- [WORK INSTRUCTION]
Each line below must be reproduced exactly.

+ + +
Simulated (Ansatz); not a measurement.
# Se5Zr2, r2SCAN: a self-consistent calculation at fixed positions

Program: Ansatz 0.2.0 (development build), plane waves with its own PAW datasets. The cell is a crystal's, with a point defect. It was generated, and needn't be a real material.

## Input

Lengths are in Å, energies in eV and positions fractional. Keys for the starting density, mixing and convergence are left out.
+ + +

- [TASK RESULT]
Simulated (Ansatz); not a measurement.
# Se5Zr2, r2SCAN: a self-consistent calculation at fixed positions

Program: Ansatz 0.2.0 (development build), plane waves with its own PAW datasets. The cell is a crystal's, with a point defect. It was generated, and needn't be a real material.

## Input

Lengths are in Å, energies in eV and positions fractional. Keys for the starting density, mixing and convergence are left out.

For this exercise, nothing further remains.